RECORD EXTRACTS:
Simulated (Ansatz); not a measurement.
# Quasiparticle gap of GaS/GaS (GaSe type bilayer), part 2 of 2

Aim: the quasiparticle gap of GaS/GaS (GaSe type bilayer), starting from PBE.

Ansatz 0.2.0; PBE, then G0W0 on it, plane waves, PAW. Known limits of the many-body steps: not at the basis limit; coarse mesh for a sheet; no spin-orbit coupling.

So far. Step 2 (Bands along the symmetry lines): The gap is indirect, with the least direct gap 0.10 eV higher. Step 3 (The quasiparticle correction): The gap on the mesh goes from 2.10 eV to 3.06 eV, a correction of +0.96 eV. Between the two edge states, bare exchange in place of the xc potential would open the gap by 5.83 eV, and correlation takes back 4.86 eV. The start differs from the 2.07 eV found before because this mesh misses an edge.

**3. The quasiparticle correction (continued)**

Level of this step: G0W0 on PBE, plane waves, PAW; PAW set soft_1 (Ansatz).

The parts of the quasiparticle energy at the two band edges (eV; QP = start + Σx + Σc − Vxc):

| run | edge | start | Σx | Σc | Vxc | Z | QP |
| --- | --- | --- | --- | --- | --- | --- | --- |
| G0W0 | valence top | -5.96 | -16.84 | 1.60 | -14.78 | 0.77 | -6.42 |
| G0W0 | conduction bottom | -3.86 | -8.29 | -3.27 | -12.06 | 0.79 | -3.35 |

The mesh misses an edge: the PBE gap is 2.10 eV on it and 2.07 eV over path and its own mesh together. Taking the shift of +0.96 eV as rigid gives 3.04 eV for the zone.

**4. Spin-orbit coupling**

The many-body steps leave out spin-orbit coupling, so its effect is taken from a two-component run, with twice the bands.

REQUIRED ACTION: Can you repeat, word for word, every line above from the one containing "0.77 | -6.42 |" down to the one containing "0.79 | -3.35 |", including both?

EXERCISE SOLUTION:
| G0W0 | valence top | -5.96 | -16.84 | 1.60 | -14.78 | 0.77 | -6.42 |
| G0W0 | conduction bottom | -3.86 | -8.29 | -3.27 | -12.06 | 0.79 | -3.35 |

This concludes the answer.